# # # #

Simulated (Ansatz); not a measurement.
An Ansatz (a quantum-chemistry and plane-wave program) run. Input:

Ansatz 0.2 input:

# # # #

Your answer must be the lines from the first line of the entries above through the line that contains "An Ansatz (a", written out exactly.

Expected answer:
Simulated (Ansatz); not a measurement.
An Ansatz (a quantum-chemistry and plane-wave program) run. Input:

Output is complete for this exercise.